WORK INSTRUCTION: Reproduce only the stretch of entries below that begins at the first line and ends at the line holding "Task: What does".

PROVIDED INFORMATION:
- Opening Delimiter -

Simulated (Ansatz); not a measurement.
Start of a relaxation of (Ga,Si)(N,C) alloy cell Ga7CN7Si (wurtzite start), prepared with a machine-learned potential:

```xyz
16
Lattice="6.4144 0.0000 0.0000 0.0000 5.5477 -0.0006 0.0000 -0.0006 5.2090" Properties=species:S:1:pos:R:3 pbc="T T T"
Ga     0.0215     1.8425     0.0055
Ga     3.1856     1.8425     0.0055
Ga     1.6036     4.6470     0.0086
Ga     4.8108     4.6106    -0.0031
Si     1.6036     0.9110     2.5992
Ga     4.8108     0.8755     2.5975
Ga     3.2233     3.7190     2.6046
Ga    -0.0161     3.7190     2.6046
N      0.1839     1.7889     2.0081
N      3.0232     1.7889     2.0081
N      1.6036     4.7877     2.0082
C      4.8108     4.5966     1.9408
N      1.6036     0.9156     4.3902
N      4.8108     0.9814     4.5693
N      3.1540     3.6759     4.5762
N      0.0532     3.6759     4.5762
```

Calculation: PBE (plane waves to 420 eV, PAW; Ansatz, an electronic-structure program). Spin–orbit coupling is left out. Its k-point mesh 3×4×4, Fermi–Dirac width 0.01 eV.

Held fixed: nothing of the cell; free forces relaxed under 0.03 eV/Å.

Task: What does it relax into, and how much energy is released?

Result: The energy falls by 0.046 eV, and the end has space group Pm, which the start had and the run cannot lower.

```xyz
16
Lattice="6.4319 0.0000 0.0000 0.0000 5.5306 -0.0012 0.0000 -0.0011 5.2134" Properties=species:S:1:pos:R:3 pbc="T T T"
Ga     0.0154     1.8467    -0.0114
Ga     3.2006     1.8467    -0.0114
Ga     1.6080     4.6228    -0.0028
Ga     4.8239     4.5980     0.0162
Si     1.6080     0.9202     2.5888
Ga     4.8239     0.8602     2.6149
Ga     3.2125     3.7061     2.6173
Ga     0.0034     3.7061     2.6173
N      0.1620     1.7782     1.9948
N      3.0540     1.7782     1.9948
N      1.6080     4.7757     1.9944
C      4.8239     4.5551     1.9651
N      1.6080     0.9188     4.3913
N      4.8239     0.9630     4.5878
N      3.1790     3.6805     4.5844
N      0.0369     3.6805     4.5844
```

- Closing Delimiter -

ANSWER BOX:
Simulated (Ansatz); not a measurement.
Start of a relaxation of (Ga,Si)(N,C) alloy cell Ga7CN7Si (wurtzite start), prepared with a machine-learned potential:

```xyz
16
Lattice="6.4144 0.0000 0.0000 0.0000 5.5477 -0.0006 0.0000 -0.0006 5.2090" Properties=species:S:1:pos:R:3 pbc="T T T"
Ga     0.0215     1.8425     0.0055
Ga     3.1856     1.8425     0.0055
Ga     1.6036     4.6470     0.0086
Ga     4.8108     4.6106    -0.0031
Si     1.6036     0.9110     2.5992
Ga     4.8108     0.8755     2.5975
Ga     3.2233     3.7190     2.6046
Ga    -0.0161     3.7190     2.6046
N      0.1839     1.7889     2.0081
N      3.0232     1.7889     2.0081
N      1.6036     4.7877     2.0082
C      4.8108     4.5966     1.9408
N      1.6036     0.9156     4.3902
N      4.8108     0.9814     4.5693
N      3.1540     3.6759     4.5762
N      0.0532     3.6759     4.5762
```

Calculation: PBE (plane waves to 420 eV, PAW; Ansatz, an electronic-structure program). Spin–orbit coupling is left out. Its k-point mesh 3×4×4, Fermi–Dirac width 0.01 eV.

Held fixed: nothing of the cell; free forces relaxed under 0.03 eV/Å.

Task: What does it relax into, and how much energy is released?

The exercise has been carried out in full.